_RECORDED DATA_:
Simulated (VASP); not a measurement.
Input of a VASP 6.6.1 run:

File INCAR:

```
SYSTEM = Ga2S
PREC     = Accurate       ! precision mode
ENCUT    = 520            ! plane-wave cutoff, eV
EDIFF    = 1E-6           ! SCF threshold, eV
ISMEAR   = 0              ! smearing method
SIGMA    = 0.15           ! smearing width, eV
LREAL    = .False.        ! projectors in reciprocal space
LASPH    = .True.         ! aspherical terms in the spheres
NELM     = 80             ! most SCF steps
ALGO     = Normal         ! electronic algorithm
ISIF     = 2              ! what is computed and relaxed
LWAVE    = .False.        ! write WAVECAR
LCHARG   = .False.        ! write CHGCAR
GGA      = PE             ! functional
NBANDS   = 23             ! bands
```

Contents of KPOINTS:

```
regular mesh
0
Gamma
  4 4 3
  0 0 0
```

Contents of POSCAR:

_EXERCISE_: Restate the whole listing exactly, leaving out nothing.

_WRITTEN REPLY_:
Simulated (VASP); not a measurement.
Input of a VASP 6.6.1 run:

File INCAR:

```
SYSTEM = Ga2S
PREC     = Accurate       ! precision mode
ENCUT    = 520            ! plane-wave cutoff, eV
EDIFF    = 1E-6           ! SCF threshold, eV
ISMEAR   = 0              ! smearing method
SIGMA    = 0.15           ! smearing width, eV
LREAL    = .False.        ! projectors in reciprocal space
LASPH    = .True.         ! aspherical terms in the spheres
NELM     = 80             ! most SCF steps
ALGO     = Normal         ! electronic algorithm
ISIF     = 2              ! what is computed and relaxed
LWAVE    = .False.        ! write WAVECAR
LCHARG   = .False.        ! write CHGCAR
GGA      = PE             ! functional
NBANDS   = 23             ! bands
```

Contents of KPOINTS:

```
regular mesh
0
Gamma
  4 4 3
  0 0 0
```

Contents of POSCAR:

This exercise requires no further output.